**Records shown**
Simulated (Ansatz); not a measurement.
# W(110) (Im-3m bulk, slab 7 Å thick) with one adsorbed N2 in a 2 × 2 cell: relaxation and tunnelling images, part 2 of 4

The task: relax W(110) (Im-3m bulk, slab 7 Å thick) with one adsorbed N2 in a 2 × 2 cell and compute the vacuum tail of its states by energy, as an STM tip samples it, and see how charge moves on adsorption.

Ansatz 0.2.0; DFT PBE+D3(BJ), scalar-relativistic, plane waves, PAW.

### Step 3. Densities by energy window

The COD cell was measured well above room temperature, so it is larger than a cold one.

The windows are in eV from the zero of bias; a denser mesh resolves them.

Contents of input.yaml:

**Work item**
What should be returned is the run of lines from the first line of the material through the line containing "The windows are", exact and inclusive, and nothing else.

**Exercise output**
Simulated (Ansatz); not a measurement.
# W(110) (Im-3m bulk, slab 7 Å thick) with one adsorbed N2 in a 2 × 2 cell: relaxation and tunnelling images, part 2 of 4

The task: relax W(110) (Im-3m bulk, slab 7 Å thick) with one adsorbed N2 in a 2 × 2 cell and compute the vacuum tail of its states by energy, as an STM tip samples it, and see how charge moves on adsorption.

Ansatz 0.2.0; DFT PBE+D3(BJ), scalar-relativistic, plane waves, PAW.

### Step 3. Densities by energy window

The COD cell was measured well above room temperature, so it is larger than a cold one.

The windows are in eV from the zero of bias; a denser mesh resolves them.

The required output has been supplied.